Given information:
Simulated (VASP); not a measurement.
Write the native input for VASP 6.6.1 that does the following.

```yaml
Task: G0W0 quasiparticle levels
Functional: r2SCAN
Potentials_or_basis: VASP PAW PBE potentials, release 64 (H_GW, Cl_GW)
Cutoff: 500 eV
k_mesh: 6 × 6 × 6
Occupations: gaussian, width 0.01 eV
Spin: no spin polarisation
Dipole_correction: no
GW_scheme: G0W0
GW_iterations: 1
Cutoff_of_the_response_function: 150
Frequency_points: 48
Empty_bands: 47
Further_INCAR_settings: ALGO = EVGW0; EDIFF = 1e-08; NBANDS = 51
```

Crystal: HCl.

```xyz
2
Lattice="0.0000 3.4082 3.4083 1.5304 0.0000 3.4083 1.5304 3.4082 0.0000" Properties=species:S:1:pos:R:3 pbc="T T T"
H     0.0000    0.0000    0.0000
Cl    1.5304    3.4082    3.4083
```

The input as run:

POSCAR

Required action:
Retype every line of the listing exactly as it appears.

Exercise answer:
Simulated (VASP); not a measurement.
Write the native input for VASP 6.6.1 that does the following.

```yaml
Task: G0W0 quasiparticle levels
Functional: r2SCAN
Potentials_or_basis: VASP PAW PBE potentials, release 64 (H_GW, Cl_GW)
Cutoff: 500 eV
k_mesh: 6 × 6 × 6
Occupations: gaussian, width 0.01 eV
Spin: no spin polarisation
Dipole_correction: no
GW_scheme: G0W0
GW_iterations: 1
Cutoff_of_the_response_function: 150
Frequency_points: 48
Empty_bands: 47
Further_INCAR_settings: ALGO = EVGW0; EDIFF = 1e-08; NBANDS = 51
```

Crystal: HCl.

```xyz
2
Lattice="0.0000 3.4082 3.4083 1.5304 0.0000 3.4083 1.5304 3.4082 0.0000" Properties=species:S:1:pos:R:3 pbc="T T T"
H     0.0000    0.0000    0.0000
Cl    1.5304    3.4082    3.4083
```

The input as run:

POSCAR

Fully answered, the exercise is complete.